*Brief:* Once you have read the entries below, repeat all of them exactly.

*Source material:*
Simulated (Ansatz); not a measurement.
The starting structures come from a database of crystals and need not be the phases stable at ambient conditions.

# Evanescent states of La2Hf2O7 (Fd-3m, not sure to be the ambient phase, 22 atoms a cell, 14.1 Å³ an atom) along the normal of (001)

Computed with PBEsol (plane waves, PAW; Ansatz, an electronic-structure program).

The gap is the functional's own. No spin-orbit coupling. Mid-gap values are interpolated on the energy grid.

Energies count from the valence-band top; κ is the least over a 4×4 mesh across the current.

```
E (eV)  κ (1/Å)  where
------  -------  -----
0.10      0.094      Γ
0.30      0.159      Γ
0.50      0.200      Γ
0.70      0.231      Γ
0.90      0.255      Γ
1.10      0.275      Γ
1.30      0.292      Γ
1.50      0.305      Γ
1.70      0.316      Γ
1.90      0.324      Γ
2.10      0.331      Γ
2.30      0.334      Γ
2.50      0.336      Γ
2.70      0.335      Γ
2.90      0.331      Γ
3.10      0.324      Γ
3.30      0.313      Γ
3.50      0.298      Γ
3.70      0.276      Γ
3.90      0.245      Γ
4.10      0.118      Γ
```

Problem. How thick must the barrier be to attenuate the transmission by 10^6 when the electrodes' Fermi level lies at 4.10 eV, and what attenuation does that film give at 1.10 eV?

*Your solution:*
Simulated (Ansatz); not a measurement.
The starting structures come from a database of crystals and need not be the phases stable at ambient conditions.

# Evanescent states of La2Hf2O7 (Fd-3m, not sure to be the ambient phase, 22 atoms a cell, 14.1 Å³ an atom) along the normal of (001)

Computed with PBEsol (plane waves, PAW; Ansatz, an electronic-structure program).

The gap is the functional's own. No spin-orbit coupling. Mid-gap values are interpolated on the energy grid.

Energies count from the valence-band top; κ is the least over a 4×4 mesh across the current.

```
E (eV)  κ (1/Å)  where
------  -------  -----
0.10      0.094      Γ
0.30      0.159      Γ
0.50      0.200      Γ
0.70      0.231      Γ
0.90      0.255      Γ
1.10      0.275      Γ
1.30      0.292      Γ
1.50      0.305      Γ
1.70      0.316      Γ
1.90      0.324      Γ
2.10      0.331      Γ
2.30      0.334      Γ
2.50      0.336      Γ
2.70      0.335      Γ
2.90      0.331      Γ
3.10      0.324      Γ
3.30      0.313      Γ
3.50      0.298      Γ
3.70      0.276      Γ
3.90      0.245      Γ
4.10      0.118      Γ
```

Problem. How thick must the barrier be to attenuate the transmission by 10^6 when the electrodes' Fermi level lies at 4.10 eV, and what attenuation does that film give at 1.10 eV?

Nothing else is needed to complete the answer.